DATASET CONTENT ▸
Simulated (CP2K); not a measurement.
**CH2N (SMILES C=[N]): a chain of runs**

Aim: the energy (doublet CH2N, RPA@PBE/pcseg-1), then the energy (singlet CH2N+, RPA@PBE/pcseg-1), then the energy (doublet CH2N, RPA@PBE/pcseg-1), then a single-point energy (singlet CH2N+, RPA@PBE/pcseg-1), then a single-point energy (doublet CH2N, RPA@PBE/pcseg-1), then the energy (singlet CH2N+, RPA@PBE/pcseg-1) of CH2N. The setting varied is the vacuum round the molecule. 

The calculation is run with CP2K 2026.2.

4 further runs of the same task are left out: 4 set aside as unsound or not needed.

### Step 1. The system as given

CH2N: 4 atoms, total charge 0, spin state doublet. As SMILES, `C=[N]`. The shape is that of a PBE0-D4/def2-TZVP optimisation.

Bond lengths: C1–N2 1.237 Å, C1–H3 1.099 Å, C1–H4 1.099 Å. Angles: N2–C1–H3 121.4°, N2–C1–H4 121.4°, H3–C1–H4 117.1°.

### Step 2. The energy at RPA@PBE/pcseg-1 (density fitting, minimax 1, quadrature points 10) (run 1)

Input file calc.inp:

ACTIVITY ▸
Could you repeat exactly the lines in the listing above from the one with "chain of runs**" down to the one with "### Step 2."? Include both of those lines.

WRITTEN SOLUTION ▸
**CH2N (SMILES C=[N]): a chain of runs**

Aim: the energy (doublet CH2N, RPA@PBE/pcseg-1), then the energy (singlet CH2N+, RPA@PBE/pcseg-1), then the energy (doublet CH2N, RPA@PBE/pcseg-1), then a single-point energy (singlet CH2N+, RPA@PBE/pcseg-1), then a single-point energy (doublet CH2N, RPA@PBE/pcseg-1), then the energy (singlet CH2N+, RPA@PBE/pcseg-1) of CH2N. The setting varied is the vacuum round the molecule. 

The calculation is run with CP2K 2026.2.

4 further runs of the same task are left out: 4 set aside as unsound or not needed.

### Step 1. The system as given

CH2N: 4 atoms, total charge 0, spin state doublet. As SMILES, `C=[N]`. The shape is that of a PBE0-D4/def2-TZVP optimisation.

Bond lengths: C1–N2 1.237 Å, C1–H3 1.099 Å, C1–H4 1.099 Å. Angles: N2–C1–H3 121.4°, N2–C1–H4 121.4°, H3–C1–H4 117.1°.

### Step 2. The energy at RPA@PBE/pcseg-1 (density fitting, minimax 1, quadrature points 10) (run 1)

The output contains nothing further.